*Action item:*
Using the entries below, write out the line with "Q: Give the", the line with "A: The in-plane", and every line in between, exactly as each is written.

◇ ◇ ◇ ◇ ◇
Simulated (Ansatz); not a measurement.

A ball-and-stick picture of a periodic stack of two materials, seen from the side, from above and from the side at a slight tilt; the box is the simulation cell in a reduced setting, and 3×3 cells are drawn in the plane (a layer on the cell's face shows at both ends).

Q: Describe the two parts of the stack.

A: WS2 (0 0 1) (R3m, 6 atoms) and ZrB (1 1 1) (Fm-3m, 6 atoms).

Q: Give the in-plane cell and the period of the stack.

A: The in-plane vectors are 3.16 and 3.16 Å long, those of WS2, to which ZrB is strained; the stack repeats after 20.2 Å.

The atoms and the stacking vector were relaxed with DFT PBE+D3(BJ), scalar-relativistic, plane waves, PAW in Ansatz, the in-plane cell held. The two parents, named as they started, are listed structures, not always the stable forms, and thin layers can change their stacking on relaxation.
◇ ◇ ◇ ◇ ◇

*Reply:*
Q: Give the in-plane cell and the period of the stack.

A: The in-plane vectors are 3.16 and 3.16 Å long, those of WS2, to which ZrB is strained; the stack repeats after 20.2 Å.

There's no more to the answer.